#### ASSIGNMENT
Beginning with the opening line, set down each line of the material below exactly, stopping once the line with "Origin of the" is done.

══ SUPPLIED DATA ══
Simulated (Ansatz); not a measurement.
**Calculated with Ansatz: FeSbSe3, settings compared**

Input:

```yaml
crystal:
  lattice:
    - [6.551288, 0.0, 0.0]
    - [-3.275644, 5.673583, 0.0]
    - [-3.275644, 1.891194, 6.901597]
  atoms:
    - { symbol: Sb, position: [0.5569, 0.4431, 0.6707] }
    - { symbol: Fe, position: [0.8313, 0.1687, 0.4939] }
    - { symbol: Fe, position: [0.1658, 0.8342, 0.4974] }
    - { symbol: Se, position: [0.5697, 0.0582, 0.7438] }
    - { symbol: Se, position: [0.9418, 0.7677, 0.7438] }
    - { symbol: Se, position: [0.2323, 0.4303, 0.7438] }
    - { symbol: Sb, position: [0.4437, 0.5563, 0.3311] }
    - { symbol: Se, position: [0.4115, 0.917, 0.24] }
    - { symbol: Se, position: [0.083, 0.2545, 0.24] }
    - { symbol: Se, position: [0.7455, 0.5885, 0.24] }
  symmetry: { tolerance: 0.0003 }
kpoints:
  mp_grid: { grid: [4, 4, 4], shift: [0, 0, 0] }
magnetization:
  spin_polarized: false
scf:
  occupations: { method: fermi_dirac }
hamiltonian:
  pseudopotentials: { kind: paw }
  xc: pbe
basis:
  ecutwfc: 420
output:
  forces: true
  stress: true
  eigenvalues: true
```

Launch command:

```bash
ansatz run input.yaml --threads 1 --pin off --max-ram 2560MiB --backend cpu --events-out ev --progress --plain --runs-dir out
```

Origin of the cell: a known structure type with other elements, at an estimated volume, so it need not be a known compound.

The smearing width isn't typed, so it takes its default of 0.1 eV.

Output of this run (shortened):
═══

#### EXERCISE RESPONSE
Simulated (Ansatz); not a measurement.
**Calculated with Ansatz: FeSbSe3, settings compared**

Input:

```yaml
crystal:
  lattice:
    - [6.551288, 0.0, 0.0]
    - [-3.275644, 5.673583, 0.0]
    - [-3.275644, 1.891194, 6.901597]
  atoms:
    - { symbol: Sb, position: [0.5569, 0.4431, 0.6707] }
    - { symbol: Fe, position: [0.8313, 0.1687, 0.4939] }
    - { symbol: Fe, position: [0.1658, 0.8342, 0.4974] }
    - { symbol: Se, position: [0.5697, 0.0582, 0.7438] }
    - { symbol: Se, position: [0.9418, 0.7677, 0.7438] }
    - { symbol: Se, position: [0.2323, 0.4303, 0.7438] }
    - { symbol: Sb, position: [0.4437, 0.5563, 0.3311] }
    - { symbol: Se, position: [0.4115, 0.917, 0.24] }
    - { symbol: Se, position: [0.083, 0.2545, 0.24] }
    - { symbol: Se, position: [0.7455, 0.5885, 0.24] }
  symmetry: { tolerance: 0.0003 }
kpoints:
  mp_grid: { grid: [4, 4, 4], shift: [0, 0, 0] }
magnetization:
  spin_polarized: false
scf:
  occupations: { method: fermi_dirac }
hamiltonian:
  pseudopotentials: { kind: paw }
  xc: pbe
basis:
  ecutwfc: 420
output:
  forces: true
  stress: true
  eigenvalues: true
```

Launch command:

```bash
ansatz run input.yaml --threads 1 --pin off --max-ram 2560MiB --backend cpu --events-out ev --progress --plain --runs-dir out
```

Origin of the cell: a known structure type with other elements, at an estimated volume, so it need not be a known compound.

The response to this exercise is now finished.